Information supplied:
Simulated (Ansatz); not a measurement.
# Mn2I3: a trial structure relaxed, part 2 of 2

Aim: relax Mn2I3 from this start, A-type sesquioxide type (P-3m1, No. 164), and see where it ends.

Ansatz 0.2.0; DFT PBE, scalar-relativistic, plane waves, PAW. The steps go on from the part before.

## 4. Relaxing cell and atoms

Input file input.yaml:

Brief:
When you copy the material, keep every line exactly as it stands.

Task output:
Simulated (Ansatz); not a measurement.
# Mn2I3: a trial structure relaxed, part 2 of 2

Aim: relax Mn2I3 from this start, A-type sesquioxide type (P-3m1, No. 164), and see where it ends.

Ansatz 0.2.0; DFT PBE, scalar-relativistic, plane waves, PAW. The steps go on from the part before.

## 4. Relaxing cell and atoms

Input file input.yaml:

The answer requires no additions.